** Work item **
With the records below as your source, retype each line exactly from the top down to the line that contains "atoms: 15 GPa**", and include that line.

** Data for review **
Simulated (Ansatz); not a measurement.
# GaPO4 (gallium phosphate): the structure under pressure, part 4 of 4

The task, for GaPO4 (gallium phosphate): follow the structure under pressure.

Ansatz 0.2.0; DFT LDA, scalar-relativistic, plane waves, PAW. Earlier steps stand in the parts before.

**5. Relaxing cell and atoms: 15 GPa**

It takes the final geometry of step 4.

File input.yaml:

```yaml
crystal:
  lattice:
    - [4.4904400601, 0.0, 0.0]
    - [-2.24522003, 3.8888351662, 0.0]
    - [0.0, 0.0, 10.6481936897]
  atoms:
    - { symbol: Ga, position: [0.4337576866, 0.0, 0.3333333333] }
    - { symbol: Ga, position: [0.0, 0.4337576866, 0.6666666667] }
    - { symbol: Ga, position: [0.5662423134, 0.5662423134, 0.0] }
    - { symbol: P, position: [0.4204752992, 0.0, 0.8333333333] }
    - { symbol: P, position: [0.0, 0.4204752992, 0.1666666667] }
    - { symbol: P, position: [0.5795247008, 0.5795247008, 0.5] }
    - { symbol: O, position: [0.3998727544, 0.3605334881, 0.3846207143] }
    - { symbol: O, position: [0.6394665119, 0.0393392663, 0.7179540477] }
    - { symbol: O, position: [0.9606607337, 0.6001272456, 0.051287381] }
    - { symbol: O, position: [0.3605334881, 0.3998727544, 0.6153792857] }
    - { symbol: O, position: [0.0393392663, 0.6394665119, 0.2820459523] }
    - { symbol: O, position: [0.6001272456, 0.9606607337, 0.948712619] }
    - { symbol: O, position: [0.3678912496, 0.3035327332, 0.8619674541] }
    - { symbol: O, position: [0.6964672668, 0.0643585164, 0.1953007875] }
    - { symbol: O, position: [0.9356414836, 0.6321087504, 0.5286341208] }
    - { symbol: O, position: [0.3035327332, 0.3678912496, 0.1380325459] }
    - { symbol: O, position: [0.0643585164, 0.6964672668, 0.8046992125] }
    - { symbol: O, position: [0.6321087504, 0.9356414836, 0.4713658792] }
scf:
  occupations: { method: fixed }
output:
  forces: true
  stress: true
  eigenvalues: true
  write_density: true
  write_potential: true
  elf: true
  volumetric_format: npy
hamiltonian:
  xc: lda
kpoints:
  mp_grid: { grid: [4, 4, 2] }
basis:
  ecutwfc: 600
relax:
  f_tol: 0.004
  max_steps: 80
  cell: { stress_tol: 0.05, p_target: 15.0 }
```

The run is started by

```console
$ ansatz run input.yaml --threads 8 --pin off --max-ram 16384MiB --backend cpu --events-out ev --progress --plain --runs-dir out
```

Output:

** Your solution **
Simulated (Ansatz); not a measurement.
# GaPO4 (gallium phosphate): the structure under pressure, part 4 of 4

The task, for GaPO4 (gallium phosphate): follow the structure under pressure.

Ansatz 0.2.0; DFT LDA, scalar-relativistic, plane waves, PAW. Earlier steps stand in the parts before.

**5. Relaxing cell and atoms: 15 GPa**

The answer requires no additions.